Write out exactly the lines of the material below, beginning at the top and ending at the line that contains "P = (3/2)B₀(x^(7/2)".

╭──
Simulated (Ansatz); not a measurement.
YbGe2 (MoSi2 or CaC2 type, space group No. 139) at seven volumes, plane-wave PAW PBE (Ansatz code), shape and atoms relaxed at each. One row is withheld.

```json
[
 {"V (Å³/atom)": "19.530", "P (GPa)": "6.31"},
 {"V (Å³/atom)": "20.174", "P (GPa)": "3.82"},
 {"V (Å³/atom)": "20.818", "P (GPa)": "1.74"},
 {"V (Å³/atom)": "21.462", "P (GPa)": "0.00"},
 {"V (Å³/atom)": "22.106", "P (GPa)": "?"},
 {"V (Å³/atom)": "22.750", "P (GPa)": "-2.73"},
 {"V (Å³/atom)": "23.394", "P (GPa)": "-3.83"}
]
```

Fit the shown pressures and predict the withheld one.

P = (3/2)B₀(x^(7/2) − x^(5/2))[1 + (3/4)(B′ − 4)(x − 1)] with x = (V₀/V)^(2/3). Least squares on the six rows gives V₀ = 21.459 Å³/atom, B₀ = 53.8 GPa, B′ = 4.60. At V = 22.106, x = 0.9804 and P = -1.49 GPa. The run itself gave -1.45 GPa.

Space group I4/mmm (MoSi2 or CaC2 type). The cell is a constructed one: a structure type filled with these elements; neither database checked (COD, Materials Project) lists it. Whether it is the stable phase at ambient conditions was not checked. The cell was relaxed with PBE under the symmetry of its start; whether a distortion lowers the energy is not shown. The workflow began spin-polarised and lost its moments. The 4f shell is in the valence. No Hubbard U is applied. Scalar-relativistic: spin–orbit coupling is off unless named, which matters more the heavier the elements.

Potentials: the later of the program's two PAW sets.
╰──

● **Reply**
Simulated (Ansatz); not a measurement.
YbGe2 (MoSi2 or CaC2 type, space group No. 139) at seven volumes, plane-wave PAW PBE (Ansatz code), shape and atoms relaxed at each. One row is withheld.

```json
[
 {"V (Å³/atom)": "19.530", "P (GPa)": "6.31"},
 {"V (Å³/atom)": "20.174", "P (GPa)": "3.82"},
 {"V (Å³/atom)": "20.818", "P (GPa)": "1.74"},
 {"V (Å³/atom)": "21.462", "P (GPa)": "0.00"},
 {"V (Å³/atom)": "22.106", "P (GPa)": "?"},
 {"V (Å³/atom)": "22.750", "P (GPa)": "-2.73"},
 {"V (Å³/atom)": "23.394", "P (GPa)": "-3.83"}
]
```

Fit the shown pressures and predict the withheld one.

P = (3/2)B₀(x^(7/2) − x^(5/2))[1 + (3/4)(B′ − 4)(x − 1)] with x = (V₀/V)^(2/3). Least squares on the six rows gives V₀ = 21.459 Å³/atom, B₀ = 53.8 GPa, B′ = 4.60. At V = 22.106, x = 0.9804 and P = -1.49 GPa. The run itself gave -1.45 GPa.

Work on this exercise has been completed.